>>>

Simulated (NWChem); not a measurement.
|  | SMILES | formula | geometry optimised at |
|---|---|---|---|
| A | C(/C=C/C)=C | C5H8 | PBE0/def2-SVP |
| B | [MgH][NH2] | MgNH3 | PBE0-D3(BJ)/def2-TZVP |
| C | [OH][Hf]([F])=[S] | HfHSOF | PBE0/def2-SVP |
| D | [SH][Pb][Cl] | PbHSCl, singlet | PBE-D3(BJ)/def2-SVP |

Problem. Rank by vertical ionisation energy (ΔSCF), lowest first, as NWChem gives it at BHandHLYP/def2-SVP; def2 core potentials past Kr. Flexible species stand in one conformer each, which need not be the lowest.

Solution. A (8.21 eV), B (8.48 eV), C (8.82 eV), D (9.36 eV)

<<<

Work request —
Within the listing above, extract exactly the lines from the line with "optimised at |" to the line with "Problem. Rank by", the two named lines included, and no others.

Result —
|  | SMILES | formula | geometry optimised at |
|---|---|---|---|
| A | C(/C=C/C)=C | C5H8 | PBE0/def2-SVP |
| B | [MgH][NH2] | MgNH3 | PBE0-D3(BJ)/def2-TZVP |
| C | [OH][Hf]([F])=[S] | HfHSOF | PBE0/def2-SVP |
| D | [SH][Pb][Cl] | PbHSCl, singlet | PBE-D3(BJ)/def2-SVP |

Problem. Rank by vertical ionisation energy (ΔSCF), lowest first, as NWChem gives it at BHandHLYP/def2-SVP; def2 core potentials past Kr. Flexible species stand in one conformer each, which need not be the lowest.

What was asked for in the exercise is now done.